■ LISTED RECORDS
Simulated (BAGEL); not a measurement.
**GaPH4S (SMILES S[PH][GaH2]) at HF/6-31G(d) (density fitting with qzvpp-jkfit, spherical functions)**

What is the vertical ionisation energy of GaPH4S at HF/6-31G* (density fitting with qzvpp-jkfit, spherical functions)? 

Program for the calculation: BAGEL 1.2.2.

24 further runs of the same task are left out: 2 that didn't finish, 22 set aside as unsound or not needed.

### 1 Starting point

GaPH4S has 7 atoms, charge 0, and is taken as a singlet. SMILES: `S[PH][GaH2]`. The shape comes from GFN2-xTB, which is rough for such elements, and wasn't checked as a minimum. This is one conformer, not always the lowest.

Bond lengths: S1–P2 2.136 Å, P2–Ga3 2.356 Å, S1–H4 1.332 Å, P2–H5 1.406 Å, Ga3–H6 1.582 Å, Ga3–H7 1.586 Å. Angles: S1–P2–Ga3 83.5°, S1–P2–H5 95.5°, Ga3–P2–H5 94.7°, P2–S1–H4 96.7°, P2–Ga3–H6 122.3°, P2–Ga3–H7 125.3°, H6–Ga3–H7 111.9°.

■ WORK ORDER
Produce the lines from the top of the listing through the "GaPH4S has 7" line exactly as they appear, with no additional output.

■ EXPECTED ANSWER
Simulated (BAGEL); not a measurement.
**GaPH4S (SMILES S[PH][GaH2]) at HF/6-31G(d) (density fitting with qzvpp-jkfit, spherical functions)**

What is the vertical ionisation energy of GaPH4S at HF/6-31G* (density fitting with qzvpp-jkfit, spherical functions)? 

Program for the calculation: BAGEL 1.2.2.

24 further runs of the same task are left out: 2 that didn't finish, 22 set aside as unsound or not needed.

### 1 Starting point

GaPH4S has 7 atoms, charge 0, and is taken as a singlet. SMILES: `S[PH][GaH2]`. The shape comes from GFN2-xTB, which is rough for such elements, and wasn't checked as a minimum. This is one conformer, not always the lowest.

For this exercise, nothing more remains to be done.